Word for word, transcribe the material below from its first line to the line with "## Molecular dynamics of KSO2F", both included.

BEGIN

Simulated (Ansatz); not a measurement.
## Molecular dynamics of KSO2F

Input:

END

■ **Exercise response**:
Simulated (Ansatz); not a measurement.
## Molecular dynamics of KSO2F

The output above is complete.